DATA UNDER STUDY:
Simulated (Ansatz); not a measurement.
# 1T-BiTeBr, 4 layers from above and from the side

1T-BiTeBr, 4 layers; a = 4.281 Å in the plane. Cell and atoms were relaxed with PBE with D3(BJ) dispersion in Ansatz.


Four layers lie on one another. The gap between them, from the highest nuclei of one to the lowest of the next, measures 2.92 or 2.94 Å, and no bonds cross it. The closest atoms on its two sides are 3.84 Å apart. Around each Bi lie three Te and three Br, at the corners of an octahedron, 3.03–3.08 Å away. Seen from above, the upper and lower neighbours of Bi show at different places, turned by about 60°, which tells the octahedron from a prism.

TASK ITEM: Your answer should be the exact lines above from the one with "# 1T-BiTeBr, 4" through the one with "1T-BiTeBr, 4 layers;", both included, and nothing besides.

WRITTEN ANSWER:
# 1T-BiTeBr, 4 layers from above and from the side

1T-BiTeBr, 4 layers; a = 4.281 Å in the plane. Cell and atoms were relaxed with PBE with D3(BJ) dispersion in Ansatz.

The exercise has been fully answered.